**Required action**
Your answer should be the lines below from the one with "A starting guess" to the one with "Symmetry was held in the PBEsol relaxation.", both included, given again exactly and with nothing added.

**Excerpted records**
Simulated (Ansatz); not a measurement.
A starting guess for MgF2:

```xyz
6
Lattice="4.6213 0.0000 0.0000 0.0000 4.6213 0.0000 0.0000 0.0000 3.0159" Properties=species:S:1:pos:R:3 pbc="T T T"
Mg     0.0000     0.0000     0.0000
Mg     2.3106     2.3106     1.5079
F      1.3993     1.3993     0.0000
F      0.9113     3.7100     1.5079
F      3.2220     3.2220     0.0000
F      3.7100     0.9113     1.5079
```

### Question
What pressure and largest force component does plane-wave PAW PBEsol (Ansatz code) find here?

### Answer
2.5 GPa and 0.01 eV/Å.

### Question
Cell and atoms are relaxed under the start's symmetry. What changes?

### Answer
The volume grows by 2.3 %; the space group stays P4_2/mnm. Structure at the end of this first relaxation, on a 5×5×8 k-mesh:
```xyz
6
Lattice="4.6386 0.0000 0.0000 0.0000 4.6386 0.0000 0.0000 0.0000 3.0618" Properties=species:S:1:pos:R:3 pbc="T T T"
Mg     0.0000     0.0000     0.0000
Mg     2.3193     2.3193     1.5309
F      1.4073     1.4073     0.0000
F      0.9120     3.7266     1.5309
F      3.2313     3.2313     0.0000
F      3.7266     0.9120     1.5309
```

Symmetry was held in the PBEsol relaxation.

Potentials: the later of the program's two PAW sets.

**Task solution**
A starting guess for MgF2:

```xyz
6
Lattice="4.6213 0.0000 0.0000 0.0000 4.6213 0.0000 0.0000 0.0000 3.0159" Properties=species:S:1:pos:R:3 pbc="T T T"
Mg     0.0000     0.0000     0.0000
Mg     2.3106     2.3106     1.5079
F      1.3993     1.3993     0.0000
F      0.9113     3.7100     1.5079
F      3.2220     3.2220     0.0000
F      3.7100     0.9113     1.5079
```

### Question
What pressure and largest force component does plane-wave PAW PBEsol (Ansatz code) find here?

### Answer
2.5 GPa and 0.01 eV/Å.

### Question
Cell and atoms are relaxed under the start's symmetry. What changes?

### Answer
The volume grows by 2.3 %; the space group stays P4_2/mnm. Structure at the end of this first relaxation, on a 5×5×8 k-mesh:
```xyz
6
Lattice="4.6386 0.0000 0.0000 0.0000 4.6386 0.0000 0.0000 0.0000 3.0618" Properties=species:S:1:pos:R:3 pbc="T T T"
Mg     0.0000     0.0000     0.0000
Mg     2.3193     2.3193     1.5309
F      1.4073     1.4073     0.0000
F      0.9120     3.7266     1.5309
F      3.2313     3.2313     0.0000
F      3.7266     0.9120     1.5309
```

Symmetry was held in the PBEsol relaxation.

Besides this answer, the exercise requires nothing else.